## ASSIGNMENT
Would you please return all of the entries below exactly as shown?

......

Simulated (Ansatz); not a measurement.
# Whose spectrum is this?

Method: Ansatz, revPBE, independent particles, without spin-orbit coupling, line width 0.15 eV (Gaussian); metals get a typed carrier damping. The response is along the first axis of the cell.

......

## TASK OUTPUT
Simulated (Ansatz); not a measurement.
# Whose spectrum is this?

Method: Ansatz, revPBE, independent particles, without spin-orbit coupling, line width 0.15 eV (Gaussian); metals get a typed carrier damping. The response is along the first axis of the cell.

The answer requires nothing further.